Work item:
Transcribe the entries below exactly.

● ● ●

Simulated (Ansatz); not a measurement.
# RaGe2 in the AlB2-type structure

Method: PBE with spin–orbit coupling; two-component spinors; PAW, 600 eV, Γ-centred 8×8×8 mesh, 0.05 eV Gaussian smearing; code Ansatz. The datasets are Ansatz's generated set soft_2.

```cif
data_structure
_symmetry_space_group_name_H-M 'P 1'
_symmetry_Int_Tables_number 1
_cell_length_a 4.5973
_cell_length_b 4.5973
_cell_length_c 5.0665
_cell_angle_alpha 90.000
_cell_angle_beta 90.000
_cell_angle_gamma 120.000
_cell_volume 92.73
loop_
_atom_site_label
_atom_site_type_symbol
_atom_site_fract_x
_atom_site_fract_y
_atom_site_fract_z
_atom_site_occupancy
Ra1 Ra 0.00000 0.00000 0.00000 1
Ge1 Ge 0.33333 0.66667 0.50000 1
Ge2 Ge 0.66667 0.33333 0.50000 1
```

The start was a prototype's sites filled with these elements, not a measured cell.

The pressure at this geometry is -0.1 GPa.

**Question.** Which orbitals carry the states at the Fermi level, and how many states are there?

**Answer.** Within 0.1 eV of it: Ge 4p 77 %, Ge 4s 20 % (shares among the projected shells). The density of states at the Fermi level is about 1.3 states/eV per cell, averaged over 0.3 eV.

● ● ●

Answer space:
Simulated (Ansatz); not a measurement.
# RaGe2 in the AlB2-type structure

Method: PBE with spin–orbit coupling; two-component spinors; PAW, 600 eV, Γ-centred 8×8×8 mesh, 0.05 eV Gaussian smearing; code Ansatz. The datasets are Ansatz's generated set soft_2.

```cif
data_structure
_symmetry_space_group_name_H-M 'P 1'
_symmetry_Int_Tables_number 1
_cell_length_a 4.5973
_cell_length_b 4.5973
_cell_length_c 5.0665
_cell_angle_alpha 90.000
_cell_angle_beta 90.000
_cell_angle_gamma 120.000
_cell_volume 92.73
loop_
_atom_site_label
_atom_site_type_symbol
_atom_site_fract_x
_atom_site_fract_y
_atom_site_fract_z
_atom_site_occupancy
Ra1 Ra 0.00000 0.00000 0.00000 1
Ge1 Ge 0.33333 0.66667 0.50000 1
Ge2 Ge 0.66667 0.33333 0.50000 1
```

The start was a prototype's sites filled with these elements, not a measured cell.

The pressure at this geometry is -0.1 GPa.

**Question.** Which orbitals carry the states at the Fermi level, and how many states are there?

**Answer.** Within 0.1 eV of it: Ge 4p 77 %, Ge 4s 20 % (shares among the projected shells). The density of states at the Fermi level is about 1.3 states/eV per cell, averaged over 0.3 eV.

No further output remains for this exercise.